From the first line onward, reproduce the records exactly; the final line to include is the one holding "System: TiSb2, 2".

**Data supplied**:
____________

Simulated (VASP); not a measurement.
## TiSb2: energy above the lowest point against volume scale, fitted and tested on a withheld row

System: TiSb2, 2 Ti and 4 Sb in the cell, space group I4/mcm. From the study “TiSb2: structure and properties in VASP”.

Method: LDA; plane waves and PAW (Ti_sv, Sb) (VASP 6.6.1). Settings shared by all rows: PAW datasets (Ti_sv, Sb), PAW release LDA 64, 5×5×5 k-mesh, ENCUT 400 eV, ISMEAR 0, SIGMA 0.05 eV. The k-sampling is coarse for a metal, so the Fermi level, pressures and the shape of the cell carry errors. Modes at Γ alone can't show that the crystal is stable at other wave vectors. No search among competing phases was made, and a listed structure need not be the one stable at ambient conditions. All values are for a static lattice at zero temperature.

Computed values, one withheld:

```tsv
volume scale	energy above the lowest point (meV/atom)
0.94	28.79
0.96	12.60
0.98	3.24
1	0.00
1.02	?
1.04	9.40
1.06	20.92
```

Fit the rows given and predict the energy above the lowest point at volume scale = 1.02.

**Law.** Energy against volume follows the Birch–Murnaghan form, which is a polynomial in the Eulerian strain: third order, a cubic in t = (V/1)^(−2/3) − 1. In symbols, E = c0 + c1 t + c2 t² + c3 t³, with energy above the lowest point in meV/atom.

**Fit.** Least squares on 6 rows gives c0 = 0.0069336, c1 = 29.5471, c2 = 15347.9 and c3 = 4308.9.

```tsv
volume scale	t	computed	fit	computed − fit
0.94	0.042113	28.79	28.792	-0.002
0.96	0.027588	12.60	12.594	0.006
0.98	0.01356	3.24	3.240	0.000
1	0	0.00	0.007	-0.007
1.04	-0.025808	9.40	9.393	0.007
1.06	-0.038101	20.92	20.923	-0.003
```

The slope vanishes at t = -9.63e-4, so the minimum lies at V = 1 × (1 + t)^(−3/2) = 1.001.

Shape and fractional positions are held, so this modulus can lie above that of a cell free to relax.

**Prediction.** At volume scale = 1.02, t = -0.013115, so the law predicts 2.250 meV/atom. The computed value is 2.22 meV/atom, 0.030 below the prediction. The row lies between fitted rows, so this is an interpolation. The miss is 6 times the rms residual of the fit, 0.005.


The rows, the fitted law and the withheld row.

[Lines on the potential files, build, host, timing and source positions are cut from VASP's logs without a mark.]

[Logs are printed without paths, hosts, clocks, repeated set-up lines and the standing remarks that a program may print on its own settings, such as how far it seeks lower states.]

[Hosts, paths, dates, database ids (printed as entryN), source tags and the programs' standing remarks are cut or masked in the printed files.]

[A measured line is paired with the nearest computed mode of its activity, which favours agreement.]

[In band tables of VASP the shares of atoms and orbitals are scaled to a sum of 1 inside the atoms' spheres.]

____________

**Exercise answer**:
Simulated (VASP); not a measurement.
## TiSb2: energy above the lowest point against volume scale, fitted and tested on a withheld row

System: TiSb2, 2 Ti and 4 Sb in the cell, space group I4/mcm. From the study “TiSb2: structure and properties in VASP”.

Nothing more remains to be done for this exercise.